DATASET EXTRACT:
^^^^^^^^^^^^^^^^

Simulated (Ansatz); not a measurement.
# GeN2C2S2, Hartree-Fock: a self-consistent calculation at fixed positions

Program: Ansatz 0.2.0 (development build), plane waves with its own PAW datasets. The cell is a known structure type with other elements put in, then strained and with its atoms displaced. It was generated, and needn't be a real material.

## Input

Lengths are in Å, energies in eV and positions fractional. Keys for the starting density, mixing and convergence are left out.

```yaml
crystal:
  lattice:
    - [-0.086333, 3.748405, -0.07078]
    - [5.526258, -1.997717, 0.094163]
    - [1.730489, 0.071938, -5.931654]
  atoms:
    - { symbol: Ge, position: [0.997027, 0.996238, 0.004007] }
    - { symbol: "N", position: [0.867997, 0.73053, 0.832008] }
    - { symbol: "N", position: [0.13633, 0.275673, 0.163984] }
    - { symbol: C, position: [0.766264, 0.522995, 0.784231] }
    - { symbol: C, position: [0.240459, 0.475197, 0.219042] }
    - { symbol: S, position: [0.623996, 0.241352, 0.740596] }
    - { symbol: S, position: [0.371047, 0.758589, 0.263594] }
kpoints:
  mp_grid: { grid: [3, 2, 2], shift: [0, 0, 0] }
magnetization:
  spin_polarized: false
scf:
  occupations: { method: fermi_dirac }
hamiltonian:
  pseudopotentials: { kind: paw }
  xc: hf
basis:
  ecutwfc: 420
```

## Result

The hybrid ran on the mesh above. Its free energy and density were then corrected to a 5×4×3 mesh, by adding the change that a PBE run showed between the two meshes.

^^^^^^^^^^^^^^^^

ASSIGNED TASK: Repeat the entries verbatim through the line with "# GeN2C2S2, Hartree-Fock: a".

RESPONSE BOX:
Simulated (Ansatz); not a measurement.
# GeN2C2S2, Hartree-Fock: a self-consistent calculation at fixed positions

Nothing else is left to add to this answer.